━━━
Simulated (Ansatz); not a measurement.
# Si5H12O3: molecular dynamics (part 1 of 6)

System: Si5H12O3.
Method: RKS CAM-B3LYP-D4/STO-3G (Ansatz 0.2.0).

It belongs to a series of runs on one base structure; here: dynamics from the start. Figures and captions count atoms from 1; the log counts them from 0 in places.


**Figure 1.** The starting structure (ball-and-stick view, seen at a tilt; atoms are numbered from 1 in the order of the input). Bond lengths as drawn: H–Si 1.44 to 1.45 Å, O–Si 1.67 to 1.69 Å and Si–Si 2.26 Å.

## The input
━━━

■ WORK REQUEST
Reply with the lines from the first line of the entries through the line that contains "Si–Si 2.26 Å.", repeated exactly with both ends kept, and with nothing else.

■ WRITTEN RESPONSE
Simulated (Ansatz); not a measurement.
# Si5H12O3: molecular dynamics (part 1 of 6)

System: Si5H12O3.
Method: RKS CAM-B3LYP-D4/STO-3G (Ansatz 0.2.0).

It belongs to a series of runs on one base structure; here: dynamics from the start. Figures and captions count atoms from 1; the log counts them from 0 in places.


**Figure 1.** The starting structure (ball-and-stick view, seen at a tilt; atoms are numbered from 1 in the order of the input). Bond lengths as drawn: H–Si 1.44 to 1.45 Å, O–Si 1.67 to 1.69 Å and Si–Si 2.26 Å.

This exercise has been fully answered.